▸ **Entries supplied**:
######

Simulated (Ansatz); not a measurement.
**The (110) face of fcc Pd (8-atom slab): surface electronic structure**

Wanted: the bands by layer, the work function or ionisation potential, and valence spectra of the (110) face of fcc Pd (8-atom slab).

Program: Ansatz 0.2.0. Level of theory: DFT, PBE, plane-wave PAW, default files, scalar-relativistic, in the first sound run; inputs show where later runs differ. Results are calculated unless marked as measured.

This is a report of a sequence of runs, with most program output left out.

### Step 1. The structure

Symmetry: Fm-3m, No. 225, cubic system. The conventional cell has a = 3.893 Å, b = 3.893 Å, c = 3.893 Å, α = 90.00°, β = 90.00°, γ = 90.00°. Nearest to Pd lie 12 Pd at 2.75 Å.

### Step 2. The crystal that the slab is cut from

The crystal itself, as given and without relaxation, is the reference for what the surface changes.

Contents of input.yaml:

######

▸ **Work item**:
For this exercise, retype each entry from above exactly as it stands.

▸ **Response**:
Simulated (Ansatz); not a measurement.
**The (110) face of fcc Pd (8-atom slab): surface electronic structure**

Wanted: the bands by layer, the work function or ionisation potential, and valence spectra of the (110) face of fcc Pd (8-atom slab).

Program: Ansatz 0.2.0. Level of theory: DFT, PBE, plane-wave PAW, default files, scalar-relativistic, in the first sound run; inputs show where later runs differ. Results are calculated unless marked as measured.

This is a report of a sequence of runs, with most program output left out.

### Step 1. The structure

Symmetry: Fm-3m, No. 225, cubic system. The conventional cell has a = 3.893 Å, b = 3.893 Å, c = 3.893 Å, α = 90.00°, β = 90.00°, γ = 90.00°. Nearest to Pd lie 12 Pd at 2.75 Å.

### Step 2. The crystal that the slab is cut from

The crystal itself, as given and without relaxation, is the reference for what the surface changes.

Contents of input.yaml:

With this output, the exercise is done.